**STUDY MATERIAL:**
========================

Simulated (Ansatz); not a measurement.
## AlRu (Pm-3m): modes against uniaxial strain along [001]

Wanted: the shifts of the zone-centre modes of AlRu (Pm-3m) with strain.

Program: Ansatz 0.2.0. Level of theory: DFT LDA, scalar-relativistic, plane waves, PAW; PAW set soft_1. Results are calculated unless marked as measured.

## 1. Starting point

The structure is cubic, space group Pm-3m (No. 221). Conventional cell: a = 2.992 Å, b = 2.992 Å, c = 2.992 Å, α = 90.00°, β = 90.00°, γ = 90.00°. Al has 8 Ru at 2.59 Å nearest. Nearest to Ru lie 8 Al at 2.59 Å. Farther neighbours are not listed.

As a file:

========================

**TASK ITEM:** Copy the data above in full, exactly as it reads.

**WRITTEN REPLY:**
Simulated (Ansatz); not a measurement.
## AlRu (Pm-3m): modes against uniaxial strain along [001]

Wanted: the shifts of the zone-centre modes of AlRu (Pm-3m) with strain.

Program: Ansatz 0.2.0. Level of theory: DFT LDA, scalar-relativistic, plane waves, PAW; PAW set soft_1. Results are calculated unless marked as measured.

## 1. Starting point

The structure is cubic, space group Pm-3m (No. 221). Conventional cell: a = 2.992 Å, b = 2.992 Å, c = 2.992 Å, α = 90.00°, β = 90.00°, γ = 90.00°. Al has 8 Ru at 2.59 Å nearest. Nearest to Ru lie 8 Al at 2.59 Å. Farther neighbours are not listed.

As a file:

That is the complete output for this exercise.